:: Work task ::
Range to reproduce from the entries below: the line with "Electrons near each", the line with "15.1 | -3.24 |", and every line in between. Give them exactly and give nothing else.

:: Study material ::

- Opening Delimiter -

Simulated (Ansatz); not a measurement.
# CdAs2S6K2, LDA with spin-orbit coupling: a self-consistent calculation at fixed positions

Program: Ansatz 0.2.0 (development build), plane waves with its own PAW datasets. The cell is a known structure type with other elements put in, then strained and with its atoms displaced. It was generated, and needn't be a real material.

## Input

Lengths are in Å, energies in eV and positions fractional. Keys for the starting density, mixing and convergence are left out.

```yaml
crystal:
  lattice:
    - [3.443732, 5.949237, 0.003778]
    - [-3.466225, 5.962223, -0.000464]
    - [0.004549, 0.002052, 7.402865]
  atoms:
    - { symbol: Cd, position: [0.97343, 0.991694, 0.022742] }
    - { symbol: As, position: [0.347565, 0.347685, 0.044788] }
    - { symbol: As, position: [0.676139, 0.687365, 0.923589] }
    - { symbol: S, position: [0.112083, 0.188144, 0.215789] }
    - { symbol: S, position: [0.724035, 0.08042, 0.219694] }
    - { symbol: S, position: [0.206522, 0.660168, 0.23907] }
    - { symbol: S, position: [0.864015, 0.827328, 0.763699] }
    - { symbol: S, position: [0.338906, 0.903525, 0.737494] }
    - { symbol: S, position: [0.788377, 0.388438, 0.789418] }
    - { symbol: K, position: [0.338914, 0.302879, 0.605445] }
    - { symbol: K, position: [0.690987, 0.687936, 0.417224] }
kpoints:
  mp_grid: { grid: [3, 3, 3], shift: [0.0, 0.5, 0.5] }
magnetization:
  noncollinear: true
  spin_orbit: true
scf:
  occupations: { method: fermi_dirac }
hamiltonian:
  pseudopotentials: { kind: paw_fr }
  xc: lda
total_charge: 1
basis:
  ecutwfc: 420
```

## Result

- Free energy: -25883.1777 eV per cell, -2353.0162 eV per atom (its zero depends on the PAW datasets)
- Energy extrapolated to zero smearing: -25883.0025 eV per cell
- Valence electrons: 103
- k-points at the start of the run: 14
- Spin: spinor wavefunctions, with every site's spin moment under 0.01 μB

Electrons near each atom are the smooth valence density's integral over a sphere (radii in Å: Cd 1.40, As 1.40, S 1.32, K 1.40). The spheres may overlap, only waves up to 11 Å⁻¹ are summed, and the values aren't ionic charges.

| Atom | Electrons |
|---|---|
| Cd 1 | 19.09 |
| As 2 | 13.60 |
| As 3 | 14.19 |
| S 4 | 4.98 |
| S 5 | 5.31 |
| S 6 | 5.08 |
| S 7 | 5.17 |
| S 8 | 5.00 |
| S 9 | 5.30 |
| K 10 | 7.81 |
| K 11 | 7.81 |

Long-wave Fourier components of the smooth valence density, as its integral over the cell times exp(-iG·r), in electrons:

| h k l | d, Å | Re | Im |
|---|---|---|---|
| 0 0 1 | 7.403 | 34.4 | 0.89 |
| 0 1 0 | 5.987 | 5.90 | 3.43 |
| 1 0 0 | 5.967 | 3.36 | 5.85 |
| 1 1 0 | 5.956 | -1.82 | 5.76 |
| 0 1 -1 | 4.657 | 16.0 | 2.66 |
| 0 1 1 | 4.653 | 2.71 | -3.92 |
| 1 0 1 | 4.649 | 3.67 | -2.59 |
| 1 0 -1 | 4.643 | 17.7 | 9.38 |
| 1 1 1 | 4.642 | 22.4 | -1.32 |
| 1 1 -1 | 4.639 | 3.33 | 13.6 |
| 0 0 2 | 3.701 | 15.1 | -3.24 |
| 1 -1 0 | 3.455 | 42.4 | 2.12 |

- Closing Delimiter -

:: Result ::
Electrons near each atom are the smooth valence density's integral over a sphere (radii in Å: Cd 1.40, As 1.40, S 1.32, K 1.40). The spheres may overlap, only waves up to 11 Å⁻¹ are summed, and the values aren't ionic charges.

| Atom | Electrons |
|---|---|
| Cd 1 | 19.09 |
| As 2 | 13.60 |
| As 3 | 14.19 |
| S 4 | 4.98 |
| S 5 | 5.31 |
| S 6 | 5.08 |
| S 7 | 5.17 |
| S 8 | 5.00 |
| S 9 | 5.30 |
| K 10 | 7.81 |
| K 11 | 7.81 |

Long-wave Fourier components of the smooth valence density, as its integral over the cell times exp(-iG·r), in electrons:

| h k l | d, Å | Re | Im |
|---|---|---|---|
| 0 0 1 | 7.403 | 34.4 | 0.89 |
| 0 1 0 | 5.987 | 5.90 | 3.43 |
| 1 0 0 | 5.967 | 3.36 | 5.85 |
| 1 1 0 | 5.956 | -1.82 | 5.76 |
| 0 1 -1 | 4.657 | 16.0 | 2.66 |
| 0 1 1 | 4.653 | 2.71 | -3.92 |
| 1 0 1 | 4.649 | 3.67 | -2.59 |
| 1 0 -1 | 4.643 | 17.7 | 9.38 |
| 1 1 1 | 4.642 | 22.4 | -1.32 |
| 1 1 -1 | 4.639 | 3.33 | 13.6 |
| 0 0 2 | 3.701 | 15.1 | -3.24 |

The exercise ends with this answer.